- Excerpted records:
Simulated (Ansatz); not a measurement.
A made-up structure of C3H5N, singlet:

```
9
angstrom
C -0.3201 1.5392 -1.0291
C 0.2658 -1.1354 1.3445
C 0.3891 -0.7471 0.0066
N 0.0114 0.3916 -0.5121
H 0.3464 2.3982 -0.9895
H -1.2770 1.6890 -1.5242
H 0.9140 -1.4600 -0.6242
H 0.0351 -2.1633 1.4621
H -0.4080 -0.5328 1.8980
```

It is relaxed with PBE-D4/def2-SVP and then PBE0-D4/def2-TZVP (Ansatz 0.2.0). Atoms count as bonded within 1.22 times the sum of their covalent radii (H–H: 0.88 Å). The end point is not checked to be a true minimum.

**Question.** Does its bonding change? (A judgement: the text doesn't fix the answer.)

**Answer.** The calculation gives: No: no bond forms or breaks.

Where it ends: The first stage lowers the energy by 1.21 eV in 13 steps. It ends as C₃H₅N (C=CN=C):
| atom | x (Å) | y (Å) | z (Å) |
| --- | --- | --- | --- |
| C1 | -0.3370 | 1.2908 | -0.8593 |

- Work task: Write every record out again exactly.

- Exercise answer:
Simulated (Ansatz); not a measurement.
A made-up structure of C3H5N, singlet:

```
9
angstrom
C -0.3201 1.5392 -1.0291
C 0.2658 -1.1354 1.3445
C 0.3891 -0.7471 0.0066
N 0.0114 0.3916 -0.5121
H 0.3464 2.3982 -0.9895
H -1.2770 1.6890 -1.5242
H 0.9140 -1.4600 -0.6242
H 0.0351 -2.1633 1.4621
H -0.4080 -0.5328 1.8980
```

It is relaxed with PBE-D4/def2-SVP and then PBE0-D4/def2-TZVP (Ansatz 0.2.0). Atoms count as bonded within 1.22 times the sum of their covalent radii (H–H: 0.88 Å). The end point is not checked to be a true minimum.

**Question.** Does its bonding change? (A judgement: the text doesn't fix the answer.)

**Answer.** The calculation gives: No: no bond forms or breaks.

Where it ends: The first stage lowers the energy by 1.21 eV in 13 steps. It ends as C₃H₅N (C=CN=C):
| atom | x (Å) | y (Å) | z (Å) |
| --- | --- | --- | --- |
| C1 | -0.3370 | 1.2908 | -0.8593 |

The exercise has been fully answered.